[INFORMATION GIVEN]
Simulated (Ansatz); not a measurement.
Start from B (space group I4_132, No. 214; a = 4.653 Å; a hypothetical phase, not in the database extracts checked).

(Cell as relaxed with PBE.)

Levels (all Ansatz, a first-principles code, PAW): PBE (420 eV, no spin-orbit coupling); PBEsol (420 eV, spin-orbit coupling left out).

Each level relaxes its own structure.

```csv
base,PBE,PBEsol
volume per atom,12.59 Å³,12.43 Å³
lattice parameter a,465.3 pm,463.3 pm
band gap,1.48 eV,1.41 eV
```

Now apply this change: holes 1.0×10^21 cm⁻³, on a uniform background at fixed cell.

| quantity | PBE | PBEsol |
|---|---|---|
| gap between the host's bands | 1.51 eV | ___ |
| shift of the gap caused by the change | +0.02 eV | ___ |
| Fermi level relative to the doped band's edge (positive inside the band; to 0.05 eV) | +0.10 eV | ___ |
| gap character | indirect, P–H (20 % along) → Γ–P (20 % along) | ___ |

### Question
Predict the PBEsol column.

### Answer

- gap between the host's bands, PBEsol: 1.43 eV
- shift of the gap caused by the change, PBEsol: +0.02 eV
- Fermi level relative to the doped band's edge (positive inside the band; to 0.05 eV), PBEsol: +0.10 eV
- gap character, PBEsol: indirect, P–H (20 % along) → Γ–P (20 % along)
[/INFORMATION GIVEN]

▸ **ACTIVITY**: Word for word, write out each record shown above.

▸ **EXERCISE RESULT**:
Simulated (Ansatz); not a measurement.
Start from B (space group I4_132, No. 214; a = 4.653 Å; a hypothetical phase, not in the database extracts checked).

(Cell as relaxed with PBE.)

Levels (all Ansatz, a first-principles code, PAW): PBE (420 eV, no spin-orbit coupling); PBEsol (420 eV, spin-orbit coupling left out).

Each level relaxes its own structure.

```csv
base,PBE,PBEsol
volume per atom,12.59 Å³,12.43 Å³
lattice parameter a,465.3 pm,463.3 pm
band gap,1.48 eV,1.41 eV
```

Now apply this change: holes 1.0×10^21 cm⁻³, on a uniform background at fixed cell.

| quantity | PBE | PBEsol |
|---|---|---|
| gap between the host's bands | 1.51 eV | ___ |
| shift of the gap caused by the change | +0.02 eV | ___ |
| Fermi level relative to the doped band's edge (positive inside the band; to 0.05 eV) | +0.10 eV | ___ |
| gap character | indirect, P–H (20 % along) → Γ–P (20 % along) | ___ |

### Question
Predict the PBEsol column.

### Answer

- gap between the host's bands, PBEsol: 1.43 eV
- shift of the gap caused by the change, PBEsol: +0.02 eV
- Fermi level relative to the doped band's edge (positive inside the band; to 0.05 eV), PBEsol: +0.10 eV
- gap character, PBEsol: indirect, P–H (20 % along) → Γ–P (20 % along)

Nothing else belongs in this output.